* [INPUT DATA]:
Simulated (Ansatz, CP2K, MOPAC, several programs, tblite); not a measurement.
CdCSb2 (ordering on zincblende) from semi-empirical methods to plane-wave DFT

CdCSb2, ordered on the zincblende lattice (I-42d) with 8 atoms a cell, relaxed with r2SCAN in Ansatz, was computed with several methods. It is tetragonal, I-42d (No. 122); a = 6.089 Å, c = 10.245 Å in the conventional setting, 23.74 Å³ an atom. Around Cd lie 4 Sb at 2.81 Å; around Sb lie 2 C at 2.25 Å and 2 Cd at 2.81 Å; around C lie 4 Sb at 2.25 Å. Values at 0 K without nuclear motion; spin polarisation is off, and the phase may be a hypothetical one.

* [WORK ITEM]:
Copy out the data above word for word, starting at its first line and ending with the line that contains "CdCSb2 (ordering on".

* [WRITTEN SOLUTION]:
Simulated (Ansatz, CP2K, MOPAC, several programs, tblite); not a measurement.
CdCSb2 (ordering on zincblende) from semi-empirical methods to plane-wave DFT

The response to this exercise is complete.